* **RECORDS SHOWN**:
══════════

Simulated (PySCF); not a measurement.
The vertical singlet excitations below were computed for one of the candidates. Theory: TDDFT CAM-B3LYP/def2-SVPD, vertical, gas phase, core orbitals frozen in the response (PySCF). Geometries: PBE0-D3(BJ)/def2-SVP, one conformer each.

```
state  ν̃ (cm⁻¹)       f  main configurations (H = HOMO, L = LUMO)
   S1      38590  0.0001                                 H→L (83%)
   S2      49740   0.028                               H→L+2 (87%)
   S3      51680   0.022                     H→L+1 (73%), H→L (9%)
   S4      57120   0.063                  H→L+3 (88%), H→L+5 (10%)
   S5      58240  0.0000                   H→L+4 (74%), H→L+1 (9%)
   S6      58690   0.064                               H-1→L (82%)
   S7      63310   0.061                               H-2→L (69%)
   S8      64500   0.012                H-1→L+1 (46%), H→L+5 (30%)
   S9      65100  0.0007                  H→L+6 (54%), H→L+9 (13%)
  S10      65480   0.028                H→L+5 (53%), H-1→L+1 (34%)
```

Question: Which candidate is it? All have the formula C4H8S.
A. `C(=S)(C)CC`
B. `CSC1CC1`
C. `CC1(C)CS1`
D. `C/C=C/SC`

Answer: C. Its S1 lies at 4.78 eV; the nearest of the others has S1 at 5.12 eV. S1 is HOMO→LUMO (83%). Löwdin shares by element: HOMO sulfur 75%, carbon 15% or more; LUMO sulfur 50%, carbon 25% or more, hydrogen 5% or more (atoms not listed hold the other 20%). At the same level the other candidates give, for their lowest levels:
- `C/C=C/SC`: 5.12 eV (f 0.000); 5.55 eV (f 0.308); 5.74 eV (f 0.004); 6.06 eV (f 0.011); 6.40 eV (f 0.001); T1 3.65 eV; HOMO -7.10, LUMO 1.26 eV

══════════

* **TASK ITEM**: Everything from the line with "Question: Which candidate" through the line with "Answer: C. Its" in the listing above must be retyped exactly, with nothing added.

* **TASK SOLUTION**:
Question: Which candidate is it? All have the formula C4H8S.
A. `C(=S)(C)CC`
B. `CSC1CC1`
C. `CC1(C)CS1`
D. `C/C=C/SC`

Answer: C. Its S1 lies at 4.78 eV; the nearest of the others has S1 at 5.12 eV. S1 is HOMO→LUMO (83%). Löwdin shares by element: HOMO sulfur 75%, carbon 15% or more; LUMO sulfur 50%, carbon 25% or more, hydrogen 5% or more (atoms not listed hold the other 20%). At the same level the other candidates give, for their lowest levels:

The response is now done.